········
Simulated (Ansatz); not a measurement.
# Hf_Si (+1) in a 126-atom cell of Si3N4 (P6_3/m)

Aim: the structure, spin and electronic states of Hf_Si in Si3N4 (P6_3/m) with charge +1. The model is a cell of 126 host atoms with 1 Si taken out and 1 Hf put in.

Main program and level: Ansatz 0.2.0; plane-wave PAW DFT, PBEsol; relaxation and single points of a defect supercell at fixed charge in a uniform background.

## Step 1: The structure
········

## Required action:
Please print the listing exactly, keeping each line as it is.

## Response:
Simulated (Ansatz); not a measurement.
# Hf_Si (+1) in a 126-atom cell of Si3N4 (P6_3/m)

Aim: the structure, spin and electronic states of Hf_Si in Si3N4 (P6_3/m) with charge +1. The model is a cell of 126 host atoms with 1 Si taken out and 1 Hf put in.

Main program and level: Ansatz 0.2.0; plane-wave PAW DFT, PBEsol; relaxation and single points of a defect supercell at fixed charge in a uniform background.

## Step 1: The structure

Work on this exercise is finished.